[Data listing]
※

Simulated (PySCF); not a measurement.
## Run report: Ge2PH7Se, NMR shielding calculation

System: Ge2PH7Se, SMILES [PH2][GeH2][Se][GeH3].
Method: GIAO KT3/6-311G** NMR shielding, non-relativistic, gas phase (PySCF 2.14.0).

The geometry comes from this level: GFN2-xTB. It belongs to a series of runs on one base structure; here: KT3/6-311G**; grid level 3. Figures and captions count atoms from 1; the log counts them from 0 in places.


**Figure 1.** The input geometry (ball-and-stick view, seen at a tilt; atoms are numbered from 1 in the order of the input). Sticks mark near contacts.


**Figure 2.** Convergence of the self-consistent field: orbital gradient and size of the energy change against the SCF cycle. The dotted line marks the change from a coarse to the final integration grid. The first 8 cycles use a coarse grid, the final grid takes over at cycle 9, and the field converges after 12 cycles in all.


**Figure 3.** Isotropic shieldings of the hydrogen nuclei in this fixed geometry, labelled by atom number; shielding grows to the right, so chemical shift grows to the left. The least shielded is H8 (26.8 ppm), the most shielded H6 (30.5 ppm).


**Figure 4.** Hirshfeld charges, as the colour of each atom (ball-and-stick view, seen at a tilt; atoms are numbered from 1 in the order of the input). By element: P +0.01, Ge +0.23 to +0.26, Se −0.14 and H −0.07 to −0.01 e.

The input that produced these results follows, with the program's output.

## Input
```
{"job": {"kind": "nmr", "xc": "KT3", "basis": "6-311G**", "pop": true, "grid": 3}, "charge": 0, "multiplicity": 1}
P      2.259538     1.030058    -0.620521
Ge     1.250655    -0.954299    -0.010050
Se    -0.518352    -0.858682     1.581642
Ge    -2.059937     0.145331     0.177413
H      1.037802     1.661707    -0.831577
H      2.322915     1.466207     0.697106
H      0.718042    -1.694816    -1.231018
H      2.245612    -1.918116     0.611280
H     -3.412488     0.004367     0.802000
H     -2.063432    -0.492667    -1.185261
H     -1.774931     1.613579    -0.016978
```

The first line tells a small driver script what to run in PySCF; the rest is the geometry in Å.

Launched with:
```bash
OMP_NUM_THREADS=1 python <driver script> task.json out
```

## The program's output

※

Where the listing above reaches the line that contains "## Run report: Ge2PH7Se, NMR", start retyping, and finish with the line that contains "Method: GIAO KT3/6-311G**"; reproduce those lines exactly and no others.

## Run report: Ge2PH7Se, NMR shielding calculation

System: Ge2PH7Se, SMILES [PH2][GeH2][Se][GeH3].
Method: GIAO KT3/6-311G** NMR shielding, non-relativistic, gas phase (PySCF 2.14.0).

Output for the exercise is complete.